Segment Start: SOURCE INFORMATION

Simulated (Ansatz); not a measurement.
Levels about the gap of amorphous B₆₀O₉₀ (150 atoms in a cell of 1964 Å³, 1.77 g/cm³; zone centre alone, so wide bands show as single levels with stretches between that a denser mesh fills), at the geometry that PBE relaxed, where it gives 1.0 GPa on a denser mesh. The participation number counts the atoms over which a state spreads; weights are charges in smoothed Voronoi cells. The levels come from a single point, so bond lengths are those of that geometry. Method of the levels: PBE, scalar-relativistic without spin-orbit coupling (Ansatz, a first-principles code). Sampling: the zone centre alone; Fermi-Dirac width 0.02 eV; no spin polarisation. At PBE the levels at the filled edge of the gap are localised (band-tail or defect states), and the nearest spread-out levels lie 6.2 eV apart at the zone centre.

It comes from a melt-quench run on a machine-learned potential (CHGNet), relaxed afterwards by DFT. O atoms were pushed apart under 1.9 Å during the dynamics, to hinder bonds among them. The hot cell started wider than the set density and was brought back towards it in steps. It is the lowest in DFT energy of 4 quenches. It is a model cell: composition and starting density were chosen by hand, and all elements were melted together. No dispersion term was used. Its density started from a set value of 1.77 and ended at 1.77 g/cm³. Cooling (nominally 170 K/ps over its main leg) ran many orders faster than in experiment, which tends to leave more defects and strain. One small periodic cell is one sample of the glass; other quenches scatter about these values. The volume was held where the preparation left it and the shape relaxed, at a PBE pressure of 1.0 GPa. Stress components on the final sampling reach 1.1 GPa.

Segment End: SOURCE INFORMATION

• [WORK ITEM] If a line falls between the first line of the data above and the line holding "Levels about the", inclusive, retype it exactly; retype no other line.

• [ANSWER SPACE]
Simulated (Ansatz); not a measurement.
Levels about the gap of amorphous B₆₀O₉₀ (150 atoms in a cell of 1964 Å³, 1.77 g/cm³; zone centre alone, so wide bands show as single levels with stretches between that a denser mesh fills), at the geometry that PBE relaxed, where it gives 1.0 GPa on a denser mesh. The participation number counts the atoms over which a state spreads; weights are charges in smoothed Voronoi cells. The levels come from a single point, so bond lengths are those of that geometry. Method of the levels: PBE, scalar-relativistic without spin-orbit coupling (Ansatz, a first-principles code). Sampling: the zone centre alone; Fermi-Dirac width 0.02 eV; no spin polarisation. At PBE the levels at the filled edge of the gap are localised (band-tail or defect states), and the nearest spread-out levels lie 6.2 eV apart at the zone centre.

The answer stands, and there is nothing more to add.